• **Assigned task**
Everything from the top of the data below through the line with "Charge 0, singlet." should be duplicated exactly, and nothing past it.

• **Extracted data**

■ ■ ■

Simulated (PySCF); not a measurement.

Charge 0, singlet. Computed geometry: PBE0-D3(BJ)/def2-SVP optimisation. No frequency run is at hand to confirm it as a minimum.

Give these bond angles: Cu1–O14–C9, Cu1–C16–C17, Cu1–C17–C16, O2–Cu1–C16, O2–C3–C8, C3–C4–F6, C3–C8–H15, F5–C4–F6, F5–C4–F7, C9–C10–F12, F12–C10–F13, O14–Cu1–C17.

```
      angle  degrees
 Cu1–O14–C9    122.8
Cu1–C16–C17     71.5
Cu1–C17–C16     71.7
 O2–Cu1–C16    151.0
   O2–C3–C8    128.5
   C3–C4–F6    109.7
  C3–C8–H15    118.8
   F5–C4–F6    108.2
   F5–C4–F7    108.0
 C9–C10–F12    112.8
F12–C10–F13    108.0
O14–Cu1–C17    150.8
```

■ ■ ■

• **Response area**
Simulated (PySCF); not a measurement.

Charge 0, singlet. Computed geometry: PBE0-D3(BJ)/def2-SVP optimisation. No frequency run is at hand to confirm it as a minimum.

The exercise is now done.